INFORMATION PROVIDED:
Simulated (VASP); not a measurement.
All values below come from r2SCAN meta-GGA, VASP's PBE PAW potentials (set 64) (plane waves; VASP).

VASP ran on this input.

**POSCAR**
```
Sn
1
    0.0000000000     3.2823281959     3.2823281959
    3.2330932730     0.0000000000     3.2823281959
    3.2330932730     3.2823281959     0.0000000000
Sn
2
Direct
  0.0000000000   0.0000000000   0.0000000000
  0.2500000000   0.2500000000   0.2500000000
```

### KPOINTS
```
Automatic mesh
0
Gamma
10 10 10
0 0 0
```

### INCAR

REQUIRED ACTION: Set down the data above once more so that nothing differs from the original.

ANSWER AREA:
Simulated (VASP); not a measurement.
All values below come from r2SCAN meta-GGA, VASP's PBE PAW potentials (set 64) (plane waves; VASP).

VASP ran on this input.

**POSCAR**
```
Sn
1
    0.0000000000     3.2823281959     3.2823281959
    3.2330932730     0.0000000000     3.2823281959
    3.2330932730     3.2823281959     0.0000000000
Sn
2
Direct
  0.0000000000   0.0000000000   0.0000000000
  0.2500000000   0.2500000000   0.2500000000
```

### KPOINTS
```
Automatic mesh
0
Gamma
10 10 10
0 0 0
```

### INCAR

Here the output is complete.